__Data for review__:
:::::

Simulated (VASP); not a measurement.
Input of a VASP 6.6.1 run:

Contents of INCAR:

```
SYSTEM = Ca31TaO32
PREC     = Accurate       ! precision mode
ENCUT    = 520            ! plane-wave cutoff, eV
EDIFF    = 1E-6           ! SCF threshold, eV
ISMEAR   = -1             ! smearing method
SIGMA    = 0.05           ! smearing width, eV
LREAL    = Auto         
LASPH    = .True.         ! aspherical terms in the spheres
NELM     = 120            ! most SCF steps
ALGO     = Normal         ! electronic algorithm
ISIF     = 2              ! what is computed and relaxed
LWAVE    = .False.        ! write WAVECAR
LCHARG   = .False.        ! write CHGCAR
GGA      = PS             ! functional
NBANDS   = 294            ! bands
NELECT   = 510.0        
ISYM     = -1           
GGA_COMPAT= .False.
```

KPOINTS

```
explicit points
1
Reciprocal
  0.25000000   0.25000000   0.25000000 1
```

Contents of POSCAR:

:::::

__Work instruction__:
Every word in the records must appear in your copy exactly as it does above.

__Task result__:
Simulated (VASP); not a measurement.
Input of a VASP 6.6.1 run:

Contents of INCAR:

```
SYSTEM = Ca31TaO32
PREC     = Accurate       ! precision mode
ENCUT    = 520            ! plane-wave cutoff, eV
EDIFF    = 1E-6           ! SCF threshold, eV
ISMEAR   = -1             ! smearing method
SIGMA    = 0.05           ! smearing width, eV
LREAL    = Auto         
LASPH    = .True.         ! aspherical terms in the spheres
NELM     = 120            ! most SCF steps
ALGO     = Normal         ! electronic algorithm
ISIF     = 2              ! what is computed and relaxed
LWAVE    = .False.        ! write WAVECAR
LCHARG   = .False.        ! write CHGCAR
GGA      = PS             ! functional
NBANDS   = 294            ! bands
NELECT   = 510.0        
ISYM     = -1           
GGA_COMPAT= .False.
```

KPOINTS

```
explicit points
1
Reciprocal
  0.25000000   0.25000000   0.25000000 1
```

Contents of POSCAR:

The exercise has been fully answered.